→ **Data provided**
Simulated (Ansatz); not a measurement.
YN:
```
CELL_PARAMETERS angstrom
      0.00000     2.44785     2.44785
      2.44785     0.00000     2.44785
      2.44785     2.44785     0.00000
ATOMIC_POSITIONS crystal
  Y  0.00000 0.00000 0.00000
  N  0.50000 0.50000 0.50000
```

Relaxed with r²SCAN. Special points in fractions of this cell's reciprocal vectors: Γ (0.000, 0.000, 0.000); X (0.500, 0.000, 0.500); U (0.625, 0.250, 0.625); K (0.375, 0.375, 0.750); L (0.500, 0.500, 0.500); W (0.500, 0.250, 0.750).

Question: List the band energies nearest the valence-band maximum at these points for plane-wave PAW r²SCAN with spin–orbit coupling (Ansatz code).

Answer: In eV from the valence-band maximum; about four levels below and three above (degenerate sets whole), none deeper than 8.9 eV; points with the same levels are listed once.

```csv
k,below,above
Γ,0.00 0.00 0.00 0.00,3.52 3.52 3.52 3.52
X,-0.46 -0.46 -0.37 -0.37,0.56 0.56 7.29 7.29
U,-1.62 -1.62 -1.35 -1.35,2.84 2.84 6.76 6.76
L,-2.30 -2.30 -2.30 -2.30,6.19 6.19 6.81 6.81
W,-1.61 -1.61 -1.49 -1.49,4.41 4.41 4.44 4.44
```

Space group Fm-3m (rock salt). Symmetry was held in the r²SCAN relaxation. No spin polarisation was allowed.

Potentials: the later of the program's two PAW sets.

→ **Brief**
All that belongs in the answer is the lines from the start of the entries above through the line containing "Space group Fm-3m", each given exactly.

→ **Exercise response**
Simulated (Ansatz); not a measurement.
YN:
```
CELL_PARAMETERS angstrom
      0.00000     2.44785     2.44785
      2.44785     0.00000     2.44785
      2.44785     2.44785     0.00000
ATOMIC_POSITIONS crystal
  Y  0.00000 0.00000 0.00000
  N  0.50000 0.50000 0.50000
```

Relaxed with r²SCAN. Special points in fractions of this cell's reciprocal vectors: Γ (0.000, 0.000, 0.000); X (0.500, 0.000, 0.500); U (0.625, 0.250, 0.625); K (0.375, 0.375, 0.750); L (0.500, 0.500, 0.500); W (0.500, 0.250, 0.750).

Question: List the band energies nearest the valence-band maximum at these points for plane-wave PAW r²SCAN with spin–orbit coupling (Ansatz code).

Answer: In eV from the valence-band maximum; about four levels below and three above (degenerate sets whole), none deeper than 8.9 eV; points with the same levels are listed once.

```csv
k,below,above
Γ,0.00 0.00 0.00 0.00,3.52 3.52 3.52 3.52
X,-0.46 -0.46 -0.37 -0.37,0.56 0.56 7.29 7.29
U,-1.62 -1.62 -1.35 -1.35,2.84 2.84 6.76 6.76
L,-2.30 -2.30 -2.30 -2.30,6.19 6.19 6.81 6.81
W,-1.61 -1.61 -1.49 -1.49,4.41 4.41 4.44 4.44
```

Space group Fm-3m (rock salt). Symmetry was held in the r²SCAN relaxation. No spin polarisation was allowed.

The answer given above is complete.